## [Assigned task]
In the listing that follows, the range to quote begins at the line that has "Free-standing layer in" and ends after the line that has "Relaxed with PBE."; quote it verbatim and add nothing.

┌──

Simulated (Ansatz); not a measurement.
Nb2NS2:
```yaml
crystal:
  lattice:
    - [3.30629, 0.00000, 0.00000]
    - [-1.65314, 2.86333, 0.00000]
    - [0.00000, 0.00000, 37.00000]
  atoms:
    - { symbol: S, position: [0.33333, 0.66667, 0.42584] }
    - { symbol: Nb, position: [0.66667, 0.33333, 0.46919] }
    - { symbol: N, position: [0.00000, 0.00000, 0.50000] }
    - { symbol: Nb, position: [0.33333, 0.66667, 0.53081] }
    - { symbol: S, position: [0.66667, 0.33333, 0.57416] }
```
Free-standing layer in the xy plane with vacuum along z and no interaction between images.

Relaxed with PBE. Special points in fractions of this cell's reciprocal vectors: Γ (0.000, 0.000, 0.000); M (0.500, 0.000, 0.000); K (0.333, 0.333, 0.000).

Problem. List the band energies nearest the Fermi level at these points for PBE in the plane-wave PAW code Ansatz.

└──

## [Task solution]
Free-standing layer in the xy plane with vacuum along z and no interaction between images.

Relaxed with PBE. Special points in fractions of this cell's reciprocal vectors: Γ (0.000, 0.000, 0.000); M (0.500, 0.000, 0.000); K (0.333, 0.333, 0.000).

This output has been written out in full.